* DATA EXCERPTS:
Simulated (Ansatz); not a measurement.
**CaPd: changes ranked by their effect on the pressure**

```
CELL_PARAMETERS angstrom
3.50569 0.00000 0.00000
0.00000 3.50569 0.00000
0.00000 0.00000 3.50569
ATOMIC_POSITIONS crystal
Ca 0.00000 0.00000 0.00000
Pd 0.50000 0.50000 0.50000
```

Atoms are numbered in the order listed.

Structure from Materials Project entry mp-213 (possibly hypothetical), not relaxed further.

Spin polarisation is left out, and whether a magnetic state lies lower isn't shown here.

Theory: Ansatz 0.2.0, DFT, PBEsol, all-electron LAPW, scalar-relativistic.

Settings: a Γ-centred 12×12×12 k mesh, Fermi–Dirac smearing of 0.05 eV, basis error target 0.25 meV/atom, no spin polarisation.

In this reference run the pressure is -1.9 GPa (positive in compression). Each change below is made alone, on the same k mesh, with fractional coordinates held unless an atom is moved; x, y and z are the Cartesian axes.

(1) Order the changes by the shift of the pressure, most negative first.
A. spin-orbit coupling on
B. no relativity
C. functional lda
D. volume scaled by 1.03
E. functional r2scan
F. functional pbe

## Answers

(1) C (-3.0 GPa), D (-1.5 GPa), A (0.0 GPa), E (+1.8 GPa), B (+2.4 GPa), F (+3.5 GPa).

* REQUIRED ACTION: Set down each entry exactly as it appears above.

* RESULT:
Simulated (Ansatz); not a measurement.
**CaPd: changes ranked by their effect on the pressure**

```
CELL_PARAMETERS angstrom
3.50569 0.00000 0.00000
0.00000 3.50569 0.00000
0.00000 0.00000 3.50569
ATOMIC_POSITIONS crystal
Ca 0.00000 0.00000 0.00000
Pd 0.50000 0.50000 0.50000
```

Atoms are numbered in the order listed.

Structure from Materials Project entry mp-213 (possibly hypothetical), not relaxed further.

Spin polarisation is left out, and whether a magnetic state lies lower isn't shown here.

Theory: Ansatz 0.2.0, DFT, PBEsol, all-electron LAPW, scalar-relativistic.

Settings: a Γ-centred 12×12×12 k mesh, Fermi–Dirac smearing of 0.05 eV, basis error target 0.25 meV/atom, no spin polarisation.

In this reference run the pressure is -1.9 GPa (positive in compression). Each change below is made alone, on the same k mesh, with fractional coordinates held unless an atom is moved; x, y and z are the Cartesian axes.

(1) Order the changes by the shift of the pressure, most negative first.
A. spin-orbit coupling on
B. no relativity
C. functional lda
D. volume scaled by 1.03
E. functional r2scan
F. functional pbe

## Answers

(1) C (-3.0 GPa), D (-1.5 GPa), A (0.0 GPa), E (+1.8 GPa), B (+2.4 GPa), F (+3.5 GPa).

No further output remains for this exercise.